**Dataset:**
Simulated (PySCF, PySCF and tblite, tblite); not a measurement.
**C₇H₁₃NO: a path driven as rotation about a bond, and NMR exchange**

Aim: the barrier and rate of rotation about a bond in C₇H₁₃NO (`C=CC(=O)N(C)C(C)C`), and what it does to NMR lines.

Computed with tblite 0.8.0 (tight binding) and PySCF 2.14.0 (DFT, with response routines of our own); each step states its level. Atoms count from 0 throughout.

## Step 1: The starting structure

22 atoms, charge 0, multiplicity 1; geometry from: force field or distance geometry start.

**Work item:**
In full and without change, transcribe every line of the records above.

**Worked solution:**
Simulated (PySCF, PySCF and tblite, tblite); not a measurement.
**C₇H₁₃NO: a path driven as rotation about a bond, and NMR exchange**

Aim: the barrier and rate of rotation about a bond in C₇H₁₃NO (`C=CC(=O)N(C)C(C)C`), and what it does to NMR lines.

Computed with tblite 0.8.0 (tight binding) and PySCF 2.14.0 (DFT, with response routines of our own); each step states its level. Atoms count from 0 throughout.

## Step 1: The starting structure

22 atoms, charge 0, multiplicity 1; geometry from: force field or distance geometry start.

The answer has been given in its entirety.